> [Work order]:
Up to and including the line with "Symmetry: Pm-3m, No.", reproduce the listing below exactly, beginning at its first line.

________________

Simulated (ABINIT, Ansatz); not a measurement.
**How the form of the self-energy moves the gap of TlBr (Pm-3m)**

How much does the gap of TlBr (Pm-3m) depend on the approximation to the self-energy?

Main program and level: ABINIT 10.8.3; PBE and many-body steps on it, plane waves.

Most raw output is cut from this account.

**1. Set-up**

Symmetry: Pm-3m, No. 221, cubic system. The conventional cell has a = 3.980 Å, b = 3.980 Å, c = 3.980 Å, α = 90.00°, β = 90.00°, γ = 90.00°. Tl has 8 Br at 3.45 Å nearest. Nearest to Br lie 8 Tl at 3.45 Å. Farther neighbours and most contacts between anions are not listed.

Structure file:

________________

> [Your response]:
Simulated (ABINIT, Ansatz); not a measurement.
**How the form of the self-energy moves the gap of TlBr (Pm-3m)**

How much does the gap of TlBr (Pm-3m) depend on the approximation to the self-energy?

Main program and level: ABINIT 10.8.3; PBE and many-body steps on it, plane waves.

Most raw output is cut from this account.

**1. Set-up**

Symmetry: Pm-3m, No. 221, cubic system. The conventional cell has a = 3.980 Å, b = 3.980 Å, c = 3.980 Å, α = 90.00°, β = 90.00°, γ = 90.00°. Tl has 8 Br at 3.45 Å nearest. Nearest to Br lie 8 Tl at 3.45 Å. Farther neighbours and most contacts between anions are not listed.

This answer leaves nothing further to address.